Work task :: Go through the material below and copy each line exactly.

Dataset extract ::
▼

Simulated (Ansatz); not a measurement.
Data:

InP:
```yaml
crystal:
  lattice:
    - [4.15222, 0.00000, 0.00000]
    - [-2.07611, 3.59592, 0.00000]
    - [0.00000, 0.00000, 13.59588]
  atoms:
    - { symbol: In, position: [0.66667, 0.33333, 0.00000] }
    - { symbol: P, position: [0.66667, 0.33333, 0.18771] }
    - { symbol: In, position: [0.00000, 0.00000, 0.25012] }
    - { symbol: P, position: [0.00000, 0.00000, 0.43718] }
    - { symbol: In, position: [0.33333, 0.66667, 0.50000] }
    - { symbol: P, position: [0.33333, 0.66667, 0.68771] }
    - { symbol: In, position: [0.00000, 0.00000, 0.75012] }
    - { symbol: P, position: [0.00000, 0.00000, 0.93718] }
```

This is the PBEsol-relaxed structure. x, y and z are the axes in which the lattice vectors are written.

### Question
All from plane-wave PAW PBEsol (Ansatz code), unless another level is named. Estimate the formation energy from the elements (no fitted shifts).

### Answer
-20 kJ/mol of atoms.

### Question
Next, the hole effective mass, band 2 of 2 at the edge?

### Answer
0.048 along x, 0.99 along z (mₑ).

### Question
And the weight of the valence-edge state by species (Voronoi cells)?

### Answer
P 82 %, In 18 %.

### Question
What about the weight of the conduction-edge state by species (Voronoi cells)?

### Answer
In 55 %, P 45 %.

▲

Response area ::
Simulated (Ansatz); not a measurement.
Data:

InP:
```yaml
crystal:
  lattice:
    - [4.15222, 0.00000, 0.00000]
    - [-2.07611, 3.59592, 0.00000]
    - [0.00000, 0.00000, 13.59588]
  atoms:
    - { symbol: In, position: [0.66667, 0.33333, 0.00000] }
    - { symbol: P, position: [0.66667, 0.33333, 0.18771] }
    - { symbol: In, position: [0.00000, 0.00000, 0.25012] }
    - { symbol: P, position: [0.00000, 0.00000, 0.43718] }
    - { symbol: In, position: [0.33333, 0.66667, 0.50000] }
    - { symbol: P, position: [0.33333, 0.66667, 0.68771] }
    - { symbol: In, position: [0.00000, 0.00000, 0.75012] }
    - { symbol: P, position: [0.00000, 0.00000, 0.93718] }
```

This is the PBEsol-relaxed structure. x, y and z are the axes in which the lattice vectors are written.

### Question
All from plane-wave PAW PBEsol (Ansatz code), unless another level is named. Estimate the formation energy from the elements (no fitted shifts).

### Answer
-20 kJ/mol of atoms.

### Question
Next, the hole effective mass, band 2 of 2 at the edge?

### Answer
0.048 along x, 0.99 along z (mₑ).

### Question
And the weight of the valence-edge state by species (Voronoi cells)?

### Answer
P 82 %, In 18 %.

### Question
What about the weight of the conduction-edge state by species (Voronoi cells)?

### Answer
In 55 %, P 45 %.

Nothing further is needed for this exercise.